*Given entries*:
--
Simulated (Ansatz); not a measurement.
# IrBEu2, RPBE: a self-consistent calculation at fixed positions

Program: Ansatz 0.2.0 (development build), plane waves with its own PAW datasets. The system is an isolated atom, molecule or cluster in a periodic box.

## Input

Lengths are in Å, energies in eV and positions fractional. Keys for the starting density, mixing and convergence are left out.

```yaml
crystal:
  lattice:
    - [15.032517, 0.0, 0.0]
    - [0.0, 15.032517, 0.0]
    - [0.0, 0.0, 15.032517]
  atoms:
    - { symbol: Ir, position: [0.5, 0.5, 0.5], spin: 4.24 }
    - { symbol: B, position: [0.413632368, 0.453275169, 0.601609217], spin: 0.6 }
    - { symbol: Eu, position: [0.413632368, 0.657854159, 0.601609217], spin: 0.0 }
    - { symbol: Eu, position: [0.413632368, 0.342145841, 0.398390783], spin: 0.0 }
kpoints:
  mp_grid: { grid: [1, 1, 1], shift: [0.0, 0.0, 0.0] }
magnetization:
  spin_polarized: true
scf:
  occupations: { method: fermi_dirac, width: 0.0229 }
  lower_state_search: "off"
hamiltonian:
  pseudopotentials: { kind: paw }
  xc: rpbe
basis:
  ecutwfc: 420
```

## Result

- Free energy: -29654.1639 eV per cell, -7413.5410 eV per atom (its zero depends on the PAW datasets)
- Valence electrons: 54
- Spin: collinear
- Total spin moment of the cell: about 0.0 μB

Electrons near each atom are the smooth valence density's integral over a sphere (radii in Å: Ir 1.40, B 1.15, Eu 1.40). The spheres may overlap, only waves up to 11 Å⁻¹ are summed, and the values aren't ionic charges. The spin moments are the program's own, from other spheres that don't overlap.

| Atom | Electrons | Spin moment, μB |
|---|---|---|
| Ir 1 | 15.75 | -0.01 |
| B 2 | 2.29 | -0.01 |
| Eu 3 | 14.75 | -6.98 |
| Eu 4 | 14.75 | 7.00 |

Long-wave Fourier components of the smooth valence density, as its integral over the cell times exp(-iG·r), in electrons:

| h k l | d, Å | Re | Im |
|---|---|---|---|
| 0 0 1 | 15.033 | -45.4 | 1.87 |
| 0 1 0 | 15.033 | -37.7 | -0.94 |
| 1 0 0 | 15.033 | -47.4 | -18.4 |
--

*Work instruction*:
Exact copies of the lines from the start of the data up to the line holding "- Total spin moment of the cell: about 0.0 μB", both included, are all that is needed.

*Exercise output*:
Simulated (Ansatz); not a measurement.
# IrBEu2, RPBE: a self-consistent calculation at fixed positions

Program: Ansatz 0.2.0 (development build), plane waves with its own PAW datasets. The system is an isolated atom, molecule or cluster in a periodic box.

## Input

Lengths are in Å, energies in eV and positions fractional. Keys for the starting density, mixing and convergence are left out.

```yaml
crystal:
  lattice:
    - [15.032517, 0.0, 0.0]
    - [0.0, 15.032517, 0.0]
    - [0.0, 0.0, 15.032517]
  atoms:
    - { symbol: Ir, position: [0.5, 0.5, 0.5], spin: 4.24 }
    - { symbol: B, position: [0.413632368, 0.453275169, 0.601609217], spin: 0.6 }
    - { symbol: Eu, position: [0.413632368, 0.657854159, 0.601609217], spin: 0.0 }
    - { symbol: Eu, position: [0.413632368, 0.342145841, 0.398390783], spin: 0.0 }
kpoints:
  mp_grid: { grid: [1, 1, 1], shift: [0.0, 0.0, 0.0] }
magnetization:
  spin_polarized: true
scf:
  occupations: { method: fermi_dirac, width: 0.0229 }
  lower_state_search: "off"
hamiltonian:
  pseudopotentials: { kind: paw }
  xc: rpbe
basis:
  ecutwfc: 420
```

## Result

- Free energy: -29654.1639 eV per cell, -7413.5410 eV per atom (its zero depends on the PAW datasets)
- Valence electrons: 54
- Spin: collinear
- Total spin moment of the cell: about 0.0 μB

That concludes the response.